--- START ---
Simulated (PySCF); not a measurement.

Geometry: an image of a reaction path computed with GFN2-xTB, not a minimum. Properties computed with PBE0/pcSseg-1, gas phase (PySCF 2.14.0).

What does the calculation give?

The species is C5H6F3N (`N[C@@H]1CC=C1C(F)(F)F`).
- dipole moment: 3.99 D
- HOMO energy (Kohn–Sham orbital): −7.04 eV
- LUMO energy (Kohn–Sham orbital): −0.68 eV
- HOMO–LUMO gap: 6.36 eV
--- END ---

Repeat exactly the lines above, starting with the first line of the records and finishing with the line holding "- dipole moment: 3.99 D". Add no other line.

Simulated (PySCF); not a measurement.

Geometry: an image of a reaction path computed with GFN2-xTB, not a minimum. Properties computed with PBE0/pcSseg-1, gas phase (PySCF 2.14.0).

What does the calculation give?

The species is C5H6F3N (`N[C@@H]1CC=C1C(F)(F)F`).
- dipole moment: 3.99 D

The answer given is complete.